**REQUIREMENT**
Only an exact repetition of the entries will do.

**MATERIAL SHOWN**
[Start of section]

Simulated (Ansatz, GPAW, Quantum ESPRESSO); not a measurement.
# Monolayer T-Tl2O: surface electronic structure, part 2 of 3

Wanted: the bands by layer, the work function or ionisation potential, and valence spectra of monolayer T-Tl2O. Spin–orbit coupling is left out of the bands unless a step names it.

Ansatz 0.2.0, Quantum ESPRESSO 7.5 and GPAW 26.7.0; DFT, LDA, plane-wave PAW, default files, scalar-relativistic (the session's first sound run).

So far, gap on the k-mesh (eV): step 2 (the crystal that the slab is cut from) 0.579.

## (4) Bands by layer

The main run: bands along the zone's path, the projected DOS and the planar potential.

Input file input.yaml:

[End of section]

**ANSWER AREA**
Simulated (Ansatz, GPAW, Quantum ESPRESSO); not a measurement.
# Monolayer T-Tl2O: surface electronic structure, part 2 of 3

Wanted: the bands by layer, the work function or ionisation potential, and valence spectra of monolayer T-Tl2O. Spin–orbit coupling is left out of the bands unless a step names it.

Ansatz 0.2.0, Quantum ESPRESSO 7.5 and GPAW 26.7.0; DFT, LDA, plane-wave PAW, default files, scalar-relativistic (the session's first sound run).

So far, gap on the k-mesh (eV): step 2 (the crystal that the slab is cut from) 0.579.

## (4) Bands by layer

The main run: bands along the zone's path, the projected DOS and the planar potential.

Input file input.yaml:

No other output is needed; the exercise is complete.